═══
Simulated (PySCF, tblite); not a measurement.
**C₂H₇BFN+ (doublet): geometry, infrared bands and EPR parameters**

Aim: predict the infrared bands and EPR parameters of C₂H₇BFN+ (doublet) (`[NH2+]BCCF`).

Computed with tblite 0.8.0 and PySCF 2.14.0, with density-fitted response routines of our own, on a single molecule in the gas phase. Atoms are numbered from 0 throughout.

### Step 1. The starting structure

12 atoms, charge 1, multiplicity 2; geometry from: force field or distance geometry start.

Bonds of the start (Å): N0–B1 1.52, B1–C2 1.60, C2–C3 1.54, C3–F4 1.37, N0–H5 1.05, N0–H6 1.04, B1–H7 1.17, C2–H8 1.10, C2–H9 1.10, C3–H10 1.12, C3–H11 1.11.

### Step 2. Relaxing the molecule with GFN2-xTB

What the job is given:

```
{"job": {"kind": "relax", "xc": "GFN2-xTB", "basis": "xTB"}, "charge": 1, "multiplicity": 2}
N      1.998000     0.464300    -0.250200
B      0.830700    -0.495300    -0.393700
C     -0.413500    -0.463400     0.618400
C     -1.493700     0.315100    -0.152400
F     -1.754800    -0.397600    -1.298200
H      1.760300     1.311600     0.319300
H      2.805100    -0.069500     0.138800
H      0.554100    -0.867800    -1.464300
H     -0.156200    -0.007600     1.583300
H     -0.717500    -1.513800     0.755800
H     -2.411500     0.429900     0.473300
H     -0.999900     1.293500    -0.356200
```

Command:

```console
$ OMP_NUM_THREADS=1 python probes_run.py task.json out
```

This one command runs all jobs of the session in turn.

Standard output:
═══

◆ **Assignment**:
Only the lines from the beginning of the material above through the line with "12 atoms, charge" are wanted; extract them exactly.

◆ **Exercise answer**:
Simulated (PySCF, tblite); not a measurement.
**C₂H₇BFN+ (doublet): geometry, infrared bands and EPR parameters**

Aim: predict the infrared bands and EPR parameters of C₂H₇BFN+ (doublet) (`[NH2+]BCCF`).

Computed with tblite 0.8.0 and PySCF 2.14.0, with density-fitted response routines of our own, on a single molecule in the gas phase. Atoms are numbered from 0 throughout.

### Step 1. The starting structure

12 atoms, charge 1, multiplicity 2; geometry from: force field or distance geometry start.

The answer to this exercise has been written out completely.